ASSIGNED TASK >> Copy the records below word for word, leaving out nothing.

DATA SHOWN >>
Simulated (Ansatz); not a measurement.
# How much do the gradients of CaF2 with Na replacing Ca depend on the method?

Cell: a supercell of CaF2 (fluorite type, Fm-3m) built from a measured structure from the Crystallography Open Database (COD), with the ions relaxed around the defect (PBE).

TASK ANSWER >>
Simulated (Ansatz); not a measurement.
# How much do the gradients of CaF2 with Na replacing Ca depend on the method?

Cell: a supercell of CaF2 (fluorite type, Fm-3m) built from a measured structure from the Crystallography Open Database (COD), with the ions relaxed around the defect (PBE).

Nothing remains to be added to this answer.